Source information: Begin

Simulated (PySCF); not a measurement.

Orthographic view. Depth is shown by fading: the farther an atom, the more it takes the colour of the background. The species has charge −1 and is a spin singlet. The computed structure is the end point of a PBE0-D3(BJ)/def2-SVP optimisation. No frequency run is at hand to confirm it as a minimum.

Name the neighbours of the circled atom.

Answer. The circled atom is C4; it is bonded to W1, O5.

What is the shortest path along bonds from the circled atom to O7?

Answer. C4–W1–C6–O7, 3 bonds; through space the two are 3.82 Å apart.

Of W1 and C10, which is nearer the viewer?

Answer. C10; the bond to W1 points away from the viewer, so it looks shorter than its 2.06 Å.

Source information: End

Work instruction:
Repeat every entry exactly as written above.

Written response:
Simulated (PySCF); not a measurement.

Orthographic view. Depth is shown by fading: the farther an atom, the more it takes the colour of the background. The species has charge −1 and is a spin singlet. The computed structure is the end point of a PBE0-D3(BJ)/def2-SVP optimisation. No frequency run is at hand to confirm it as a minimum.

Name the neighbours of the circled atom.

Answer. The circled atom is C4; it is bonded to W1, O5.

What is the shortest path along bonds from the circled atom to O7?

Answer. C4–W1–C6–O7, 3 bonds; through space the two are 3.82 Å apart.

Of W1 and C10, which is nearer the viewer?

Answer. C10; the bond to W1 points away from the viewer, so it looks shorter than its 2.06 Å.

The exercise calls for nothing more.